WORK ITEM> What you give back must match the data character for character.

LISTED RECORDS>
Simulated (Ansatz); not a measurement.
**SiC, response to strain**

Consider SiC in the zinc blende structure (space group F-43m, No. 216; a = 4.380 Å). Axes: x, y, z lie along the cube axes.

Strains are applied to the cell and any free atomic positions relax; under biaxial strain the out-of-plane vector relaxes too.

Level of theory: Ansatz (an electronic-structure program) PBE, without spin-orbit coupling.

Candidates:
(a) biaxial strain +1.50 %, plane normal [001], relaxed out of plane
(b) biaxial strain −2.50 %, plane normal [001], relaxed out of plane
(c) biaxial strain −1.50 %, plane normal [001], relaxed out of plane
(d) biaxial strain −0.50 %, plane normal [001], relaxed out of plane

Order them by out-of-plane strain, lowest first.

WRITTEN RESPONSE>
Simulated (Ansatz); not a measurement.
**SiC, response to strain**

Consider SiC in the zinc blende structure (space group F-43m, No. 216; a = 4.380 Å). Axes: x, y, z lie along the cube axes.

Strains are applied to the cell and any free atomic positions relax; under biaxial strain the out-of-plane vector relaxes too.

Level of theory: Ansatz (an electronic-structure program) PBE, without spin-orbit coupling.

Candidates:
(a) biaxial strain +1.50 %, plane normal [001], relaxed out of plane
(b) biaxial strain −2.50 %, plane normal [001], relaxed out of plane
(c) biaxial strain −1.50 %, plane normal [001], relaxed out of plane
(d) biaxial strain −0.50 %, plane normal [001], relaxed out of plane

Order them by out-of-plane strain, lowest first.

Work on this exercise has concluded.